Restating the data word for word is all that is required.

── DATA EXTRACTS ──
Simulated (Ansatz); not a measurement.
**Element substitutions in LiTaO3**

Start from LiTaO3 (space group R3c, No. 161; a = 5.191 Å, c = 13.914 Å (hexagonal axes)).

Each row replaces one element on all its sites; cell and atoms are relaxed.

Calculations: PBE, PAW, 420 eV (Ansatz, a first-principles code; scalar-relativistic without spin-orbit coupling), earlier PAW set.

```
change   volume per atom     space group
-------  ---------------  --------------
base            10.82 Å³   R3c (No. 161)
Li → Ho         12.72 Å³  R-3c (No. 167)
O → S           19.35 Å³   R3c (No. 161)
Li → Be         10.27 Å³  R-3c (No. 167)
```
───

• _SOLUTION_
Simulated (Ansatz); not a measurement.
**Element substitutions in LiTaO3**

Start from LiTaO3 (space group R3c, No. 161; a = 5.191 Å, c = 13.914 Å (hexagonal axes)).

Each row replaces one element on all its sites; cell and atoms are relaxed.

Calculations: PBE, PAW, 420 eV (Ansatz, a first-principles code; scalar-relativistic without spin-orbit coupling), earlier PAW set.

```
change   volume per atom     space group
-------  ---------------  --------------
base            10.82 Å³   R3c (No. 161)
Li → Ho         12.72 Å³  R-3c (No. 167)
O → S           19.35 Å³   R3c (No. 161)
Li → Be         10.27 Å³  R-3c (No. 167)
```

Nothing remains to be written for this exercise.